** RECORD EXTRACTS follows **

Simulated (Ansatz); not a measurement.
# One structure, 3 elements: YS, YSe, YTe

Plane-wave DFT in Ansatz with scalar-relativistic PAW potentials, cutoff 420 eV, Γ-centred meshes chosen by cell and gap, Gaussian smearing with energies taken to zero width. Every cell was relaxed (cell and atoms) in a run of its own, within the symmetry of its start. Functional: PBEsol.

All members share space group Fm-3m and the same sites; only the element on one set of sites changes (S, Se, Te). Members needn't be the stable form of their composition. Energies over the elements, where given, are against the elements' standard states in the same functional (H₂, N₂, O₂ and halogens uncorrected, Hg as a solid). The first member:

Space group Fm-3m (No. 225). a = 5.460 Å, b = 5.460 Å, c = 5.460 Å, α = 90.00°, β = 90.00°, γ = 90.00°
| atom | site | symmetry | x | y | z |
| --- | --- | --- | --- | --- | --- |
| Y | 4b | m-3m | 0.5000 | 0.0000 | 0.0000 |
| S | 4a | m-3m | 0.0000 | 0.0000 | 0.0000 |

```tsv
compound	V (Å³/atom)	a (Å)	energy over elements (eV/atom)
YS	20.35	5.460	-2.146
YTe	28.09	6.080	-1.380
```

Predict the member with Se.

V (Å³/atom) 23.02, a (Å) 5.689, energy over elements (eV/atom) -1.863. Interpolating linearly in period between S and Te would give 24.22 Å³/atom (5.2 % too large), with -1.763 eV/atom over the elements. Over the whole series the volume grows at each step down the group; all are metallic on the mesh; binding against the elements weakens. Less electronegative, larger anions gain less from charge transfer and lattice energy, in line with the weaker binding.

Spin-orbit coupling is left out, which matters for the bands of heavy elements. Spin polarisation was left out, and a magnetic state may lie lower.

** End of RECORD EXTRACTS **

## [WORK ITEM]
The lines running from the start of the data through the one that contains "Predict the member with Se." should be reproduced exactly, and only those.

## [EXERCISE SOLUTION]
Simulated (Ansatz); not a measurement.
# One structure, 3 elements: YS, YSe, YTe

Plane-wave DFT in Ansatz with scalar-relativistic PAW potentials, cutoff 420 eV, Γ-centred meshes chosen by cell and gap, Gaussian smearing with energies taken to zero width. Every cell was relaxed (cell and atoms) in a run of its own, within the symmetry of its start. Functional: PBEsol.

All members share space group Fm-3m and the same sites; only the element on one set of sites changes (S, Se, Te). Members needn't be the stable form of their composition. Energies over the elements, where given, are against the elements' standard states in the same functional (H₂, N₂, O₂ and halogens uncorrected, Hg as a solid). The first member:

Space group Fm-3m (No. 225). a = 5.460 Å, b = 5.460 Å, c = 5.460 Å, α = 90.00°, β = 90.00°, γ = 90.00°
| atom | site | symmetry | x | y | z |
| --- | --- | --- | --- | --- | --- |
| Y | 4b | m-3m | 0.5000 | 0.0000 | 0.0000 |
| S | 4a | m-3m | 0.0000 | 0.0000 | 0.0000 |

```tsv
compound	V (Å³/atom)	a (Å)	energy over elements (eV/atom)
YS	20.35	5.460	-2.146
YTe	28.09	6.080	-1.380
```

Predict the member with Se.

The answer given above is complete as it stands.